#### ACTION ITEM:
Write out the data below in full, please. Keep every character as given.

________________________________________

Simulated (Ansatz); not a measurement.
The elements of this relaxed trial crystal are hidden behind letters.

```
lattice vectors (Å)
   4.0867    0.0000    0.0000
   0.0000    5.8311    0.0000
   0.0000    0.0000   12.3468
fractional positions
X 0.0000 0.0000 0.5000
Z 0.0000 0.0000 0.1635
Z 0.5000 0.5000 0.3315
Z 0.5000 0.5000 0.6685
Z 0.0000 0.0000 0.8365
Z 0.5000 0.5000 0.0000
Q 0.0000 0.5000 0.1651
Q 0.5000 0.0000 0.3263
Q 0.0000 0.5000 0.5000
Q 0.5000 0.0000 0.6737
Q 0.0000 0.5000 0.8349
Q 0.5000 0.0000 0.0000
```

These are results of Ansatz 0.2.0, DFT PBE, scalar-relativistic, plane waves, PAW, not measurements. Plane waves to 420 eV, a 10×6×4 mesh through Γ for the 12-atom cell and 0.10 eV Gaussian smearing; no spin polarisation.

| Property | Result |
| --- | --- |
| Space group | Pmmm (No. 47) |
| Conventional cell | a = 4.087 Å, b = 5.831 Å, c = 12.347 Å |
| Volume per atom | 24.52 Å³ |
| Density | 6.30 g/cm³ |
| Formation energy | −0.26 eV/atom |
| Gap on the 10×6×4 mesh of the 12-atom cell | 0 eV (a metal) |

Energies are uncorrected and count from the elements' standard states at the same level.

________________________________________

#### PROBLEM SOLUTION:
Simulated (Ansatz); not a measurement.
The elements of this relaxed trial crystal are hidden behind letters.

```
lattice vectors (Å)
   4.0867    0.0000    0.0000
   0.0000    5.8311    0.0000
   0.0000    0.0000   12.3468
fractional positions
X 0.0000 0.0000 0.5000
Z 0.0000 0.0000 0.1635
Z 0.5000 0.5000 0.3315
Z 0.5000 0.5000 0.6685
Z 0.0000 0.0000 0.8365
Z 0.5000 0.5000 0.0000
Q 0.0000 0.5000 0.1651
Q 0.5000 0.0000 0.3263
Q 0.0000 0.5000 0.5000
Q 0.5000 0.0000 0.6737
Q 0.0000 0.5000 0.8349
Q 0.5000 0.0000 0.0000
```

These are results of Ansatz 0.2.0, DFT PBE, scalar-relativistic, plane waves, PAW, not measurements. Plane waves to 420 eV, a 10×6×4 mesh through Γ for the 12-atom cell and 0.10 eV Gaussian smearing; no spin polarisation.

| Property | Result |
| --- | --- |
| Space group | Pmmm (No. 47) |
| Conventional cell | a = 4.087 Å, b = 5.831 Å, c = 12.347 Å |
| Volume per atom | 24.52 Å³ |
| Density | 6.30 g/cm³ |
| Formation energy | −0.26 eV/atom |
| Gap on the 10×6×4 mesh of the 12-atom cell | 0 eV (a metal) |

Energies are uncorrected and count from the elements' standard states at the same level.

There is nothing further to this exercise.